ASSIGNED TASK -
Give every line of the listing word for word, beginning at the first and including the line with "1 | 13.82 |" as the last.

DATASET -
::::
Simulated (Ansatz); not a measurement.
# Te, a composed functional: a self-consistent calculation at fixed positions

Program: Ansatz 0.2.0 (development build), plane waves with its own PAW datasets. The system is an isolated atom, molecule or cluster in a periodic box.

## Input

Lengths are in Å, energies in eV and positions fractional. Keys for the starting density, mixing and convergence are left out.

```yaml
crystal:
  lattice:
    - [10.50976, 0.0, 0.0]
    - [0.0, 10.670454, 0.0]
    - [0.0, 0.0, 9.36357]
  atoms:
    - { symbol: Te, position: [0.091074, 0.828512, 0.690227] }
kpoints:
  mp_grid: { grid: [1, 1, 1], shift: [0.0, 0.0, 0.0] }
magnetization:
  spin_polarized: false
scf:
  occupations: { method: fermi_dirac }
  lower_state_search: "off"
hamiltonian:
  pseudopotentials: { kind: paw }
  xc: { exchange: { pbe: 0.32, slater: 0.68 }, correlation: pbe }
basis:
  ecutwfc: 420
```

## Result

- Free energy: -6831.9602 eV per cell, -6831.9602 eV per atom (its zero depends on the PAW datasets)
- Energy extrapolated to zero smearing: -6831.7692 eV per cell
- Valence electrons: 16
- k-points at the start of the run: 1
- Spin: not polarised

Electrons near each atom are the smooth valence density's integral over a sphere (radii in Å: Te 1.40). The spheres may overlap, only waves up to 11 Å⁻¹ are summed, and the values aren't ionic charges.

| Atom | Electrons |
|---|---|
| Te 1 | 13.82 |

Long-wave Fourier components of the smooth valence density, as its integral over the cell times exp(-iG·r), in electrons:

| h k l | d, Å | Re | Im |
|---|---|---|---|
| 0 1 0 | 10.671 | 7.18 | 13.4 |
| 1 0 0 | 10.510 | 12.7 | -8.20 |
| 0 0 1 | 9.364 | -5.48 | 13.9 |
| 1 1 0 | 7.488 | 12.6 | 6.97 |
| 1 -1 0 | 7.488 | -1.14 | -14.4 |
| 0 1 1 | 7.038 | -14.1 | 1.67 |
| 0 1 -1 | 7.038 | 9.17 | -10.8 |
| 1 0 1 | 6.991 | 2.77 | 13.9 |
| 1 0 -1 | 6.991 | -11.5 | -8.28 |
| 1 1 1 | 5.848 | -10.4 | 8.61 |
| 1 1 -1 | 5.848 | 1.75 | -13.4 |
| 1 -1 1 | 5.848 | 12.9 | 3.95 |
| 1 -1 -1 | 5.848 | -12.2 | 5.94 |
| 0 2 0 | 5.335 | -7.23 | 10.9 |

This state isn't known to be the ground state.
::::

TASK OUTPUT -
Simulated (Ansatz); not a measurement.
# Te, a composed functional: a self-consistent calculation at fixed positions

Program: Ansatz 0.2.0 (development build), plane waves with its own PAW datasets. The system is an isolated atom, molecule or cluster in a periodic box.

## Input

Lengths are in Å, energies in eV and positions fractional. Keys for the starting density, mixing and convergence are left out.

```yaml
crystal:
  lattice:
    - [10.50976, 0.0, 0.0]
    - [0.0, 10.670454, 0.0]
    - [0.0, 0.0, 9.36357]
  atoms:
    - { symbol: Te, position: [0.091074, 0.828512, 0.690227] }
kpoints:
  mp_grid: { grid: [1, 1, 1], shift: [0.0, 0.0, 0.0] }
magnetization:
  spin_polarized: false
scf:
  occupations: { method: fermi_dirac }
  lower_state_search: "off"
hamiltonian:
  pseudopotentials: { kind: paw }
  xc: { exchange: { pbe: 0.32, slater: 0.68 }, correlation: pbe }
basis:
  ecutwfc: 420
```

## Result

- Free energy: -6831.9602 eV per cell, -6831.9602 eV per atom (its zero depends on the PAW datasets)
- Energy extrapolated to zero smearing: -6831.7692 eV per cell
- Valence electrons: 16
- k-points at the start of the run: 1
- Spin: not polarised

Electrons near each atom are the smooth valence density's integral over a sphere (radii in Å: Te 1.40). The spheres may overlap, only waves up to 11 Å⁻¹ are summed, and the values aren't ionic charges.

| Atom | Electrons |
|---|---|
| Te 1 | 13.82 |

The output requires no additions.